REQUIREMENT: Write out again only the lines that run from the start of the entries to the line containing "at 0.3 V/Å?", both included.

RECORD SET:
====
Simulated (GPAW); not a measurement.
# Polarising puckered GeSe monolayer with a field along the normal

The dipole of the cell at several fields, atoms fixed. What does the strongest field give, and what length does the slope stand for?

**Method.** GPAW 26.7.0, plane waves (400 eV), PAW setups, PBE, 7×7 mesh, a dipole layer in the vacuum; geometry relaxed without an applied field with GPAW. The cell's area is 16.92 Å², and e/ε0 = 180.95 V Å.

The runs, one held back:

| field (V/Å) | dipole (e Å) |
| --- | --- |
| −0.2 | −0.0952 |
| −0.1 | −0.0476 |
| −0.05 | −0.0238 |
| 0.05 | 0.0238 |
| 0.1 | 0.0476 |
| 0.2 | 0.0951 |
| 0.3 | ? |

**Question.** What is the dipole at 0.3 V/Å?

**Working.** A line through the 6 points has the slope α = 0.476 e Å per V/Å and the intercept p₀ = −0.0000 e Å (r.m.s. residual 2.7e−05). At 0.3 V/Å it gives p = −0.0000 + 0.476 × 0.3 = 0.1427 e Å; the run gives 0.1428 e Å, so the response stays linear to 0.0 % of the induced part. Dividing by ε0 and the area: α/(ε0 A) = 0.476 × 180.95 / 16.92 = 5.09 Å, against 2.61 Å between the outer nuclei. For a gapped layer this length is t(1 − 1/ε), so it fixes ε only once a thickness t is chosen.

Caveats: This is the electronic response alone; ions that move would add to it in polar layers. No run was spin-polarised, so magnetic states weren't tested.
====

ANSWER SPACE:
Simulated (GPAW); not a measurement.
# Polarising puckered GeSe monolayer with a field along the normal

The dipole of the cell at several fields, atoms fixed. What does the strongest field give, and what length does the slope stand for?

**Method.** GPAW 26.7.0, plane waves (400 eV), PAW setups, PBE, 7×7 mesh, a dipole layer in the vacuum; geometry relaxed without an applied field with GPAW. The cell's area is 16.92 Å², and e/ε0 = 180.95 V Å.

The runs, one held back:

| field (V/Å) | dipole (e Å) |
| --- | --- |
| −0.2 | −0.0952 |
| −0.1 | −0.0476 |
| −0.05 | −0.0238 |
| 0.05 | 0.0238 |
| 0.1 | 0.0476 |
| 0.2 | 0.0951 |
| 0.3 | ? |

**Question.** What is the dipole at 0.3 V/Å?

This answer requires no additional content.